• [WORK INSTRUCTION]
Your answer should be the lines below from the one holding "# KMgH₉C₂O₁₀: electron" through the one holding "790 | 1800 |", copied exactly and with nothing else.

(Beginning of DATA)

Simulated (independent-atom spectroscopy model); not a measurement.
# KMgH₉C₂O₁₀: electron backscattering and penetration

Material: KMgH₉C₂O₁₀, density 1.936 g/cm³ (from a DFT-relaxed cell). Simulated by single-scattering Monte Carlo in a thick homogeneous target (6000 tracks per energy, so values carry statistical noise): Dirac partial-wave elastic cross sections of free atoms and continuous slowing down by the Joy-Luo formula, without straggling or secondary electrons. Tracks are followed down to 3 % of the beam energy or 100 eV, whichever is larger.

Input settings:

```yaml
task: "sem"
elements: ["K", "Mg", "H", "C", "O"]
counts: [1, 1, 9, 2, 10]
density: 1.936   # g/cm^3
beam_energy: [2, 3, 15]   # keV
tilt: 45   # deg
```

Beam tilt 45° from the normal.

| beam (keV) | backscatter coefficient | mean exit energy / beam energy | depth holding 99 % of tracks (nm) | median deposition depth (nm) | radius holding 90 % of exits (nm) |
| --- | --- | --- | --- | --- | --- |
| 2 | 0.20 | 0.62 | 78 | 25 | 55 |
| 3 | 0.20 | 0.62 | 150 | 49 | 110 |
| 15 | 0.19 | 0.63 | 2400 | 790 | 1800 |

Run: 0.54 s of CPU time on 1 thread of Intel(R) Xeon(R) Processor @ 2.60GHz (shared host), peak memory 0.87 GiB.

(End of DATA)

• [YOUR SOLUTION]
# KMgH₉C₂O₁₀: electron backscattering and penetration

Material: KMgH₉C₂O₁₀, density 1.936 g/cm³ (from a DFT-relaxed cell). Simulated by single-scattering Monte Carlo in a thick homogeneous target (6000 tracks per energy, so values carry statistical noise): Dirac partial-wave elastic cross sections of free atoms and continuous slowing down by the Joy-Luo formula, without straggling or secondary electrons. Tracks are followed down to 3 % of the beam energy or 100 eV, whichever is larger.

Input settings:

```yaml
task: "sem"
elements: ["K", "Mg", "H", "C", "O"]
counts: [1, 1, 9, 2, 10]
density: 1.936   # g/cm^3
beam_energy: [2, 3, 15]   # keV
tilt: 45   # deg
```

Beam tilt 45° from the normal.

| beam (keV) | backscatter coefficient | mean exit energy / beam energy | depth holding 99 % of tracks (nm) | median deposition depth (nm) | radius holding 90 % of exits (nm) |
| --- | --- | --- | --- | --- | --- |
| 2 | 0.20 | 0.62 | 78 | 25 | 55 |
| 3 | 0.20 | 0.62 | 150 | 49 | 110 |
| 15 | 0.19 | 0.63 | 2400 | 790 | 1800 |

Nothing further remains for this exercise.